------

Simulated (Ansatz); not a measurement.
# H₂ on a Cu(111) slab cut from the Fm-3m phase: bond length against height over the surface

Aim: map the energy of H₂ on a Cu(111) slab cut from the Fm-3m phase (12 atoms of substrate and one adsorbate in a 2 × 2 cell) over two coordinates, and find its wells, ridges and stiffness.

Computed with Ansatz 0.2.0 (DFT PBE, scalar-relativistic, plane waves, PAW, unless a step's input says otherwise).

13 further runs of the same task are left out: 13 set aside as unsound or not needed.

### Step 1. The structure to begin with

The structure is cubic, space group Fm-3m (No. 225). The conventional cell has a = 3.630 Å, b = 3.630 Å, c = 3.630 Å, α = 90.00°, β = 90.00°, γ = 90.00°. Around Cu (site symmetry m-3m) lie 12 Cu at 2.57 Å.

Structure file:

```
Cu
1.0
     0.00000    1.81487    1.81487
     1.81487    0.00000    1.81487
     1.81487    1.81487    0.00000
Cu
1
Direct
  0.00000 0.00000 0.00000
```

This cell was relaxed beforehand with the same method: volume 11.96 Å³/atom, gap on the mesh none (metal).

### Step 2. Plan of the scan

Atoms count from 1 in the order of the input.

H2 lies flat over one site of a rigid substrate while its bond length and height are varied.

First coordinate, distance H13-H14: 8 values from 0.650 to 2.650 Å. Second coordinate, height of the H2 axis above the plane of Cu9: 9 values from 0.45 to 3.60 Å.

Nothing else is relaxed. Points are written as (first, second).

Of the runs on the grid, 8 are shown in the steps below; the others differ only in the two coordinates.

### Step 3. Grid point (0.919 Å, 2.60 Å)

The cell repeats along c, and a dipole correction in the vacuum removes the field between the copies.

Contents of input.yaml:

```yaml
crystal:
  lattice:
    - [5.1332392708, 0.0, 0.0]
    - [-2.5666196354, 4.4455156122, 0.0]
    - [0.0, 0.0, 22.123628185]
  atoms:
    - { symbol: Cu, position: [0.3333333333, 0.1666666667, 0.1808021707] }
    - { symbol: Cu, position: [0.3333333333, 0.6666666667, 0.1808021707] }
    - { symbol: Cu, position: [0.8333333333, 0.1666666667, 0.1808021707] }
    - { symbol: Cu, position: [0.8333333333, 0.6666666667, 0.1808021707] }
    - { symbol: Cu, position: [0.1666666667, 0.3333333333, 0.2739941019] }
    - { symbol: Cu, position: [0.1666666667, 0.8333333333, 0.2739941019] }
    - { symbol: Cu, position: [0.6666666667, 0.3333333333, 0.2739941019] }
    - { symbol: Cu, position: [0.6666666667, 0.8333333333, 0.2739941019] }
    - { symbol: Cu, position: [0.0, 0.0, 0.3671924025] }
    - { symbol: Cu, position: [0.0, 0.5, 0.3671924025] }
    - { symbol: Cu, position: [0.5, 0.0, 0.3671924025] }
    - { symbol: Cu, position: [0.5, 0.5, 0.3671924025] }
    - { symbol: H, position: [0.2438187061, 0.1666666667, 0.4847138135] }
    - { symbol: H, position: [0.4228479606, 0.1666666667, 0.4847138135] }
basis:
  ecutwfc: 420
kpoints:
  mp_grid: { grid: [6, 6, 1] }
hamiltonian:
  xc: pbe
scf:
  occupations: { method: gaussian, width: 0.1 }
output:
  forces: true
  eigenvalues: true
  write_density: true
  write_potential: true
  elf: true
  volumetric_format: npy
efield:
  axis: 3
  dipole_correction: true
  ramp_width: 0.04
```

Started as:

------

# [Brief]
In exact wording, restate the lines of the data above from the first through the one holding "### Step 1. The structure to begin with", and stop after that line.

# [Worked solution]
Simulated (Ansatz); not a measurement.
# H₂ on a Cu(111) slab cut from the Fm-3m phase: bond length against height over the surface

Aim: map the energy of H₂ on a Cu(111) slab cut from the Fm-3m phase (12 atoms of substrate and one adsorbate in a 2 × 2 cell) over two coordinates, and find its wells, ridges and stiffness.

Computed with Ansatz 0.2.0 (DFT PBE, scalar-relativistic, plane waves, PAW, unless a step's input says otherwise).

13 further runs of the same task are left out: 13 set aside as unsound or not needed.

### Step 1. The structure to begin with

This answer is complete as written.